▶ Task item: In full and unchanged, output the entries that follow.

▶ Provided material:
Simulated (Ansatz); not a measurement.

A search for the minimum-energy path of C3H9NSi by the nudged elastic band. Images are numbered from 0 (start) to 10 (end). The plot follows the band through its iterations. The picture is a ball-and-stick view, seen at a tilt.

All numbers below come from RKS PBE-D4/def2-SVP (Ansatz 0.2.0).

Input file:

▶ Reply:
Simulated (Ansatz); not a measurement.

A search for the minimum-energy path of C3H9NSi by the nudged elastic band. Images are numbered from 0 (start) to 10 (end). The plot follows the band through its iterations. The picture is a ball-and-stick view, seen at a tilt.

All numbers below come from RKS PBE-D4/def2-SVP (Ansatz 0.2.0).

Input file:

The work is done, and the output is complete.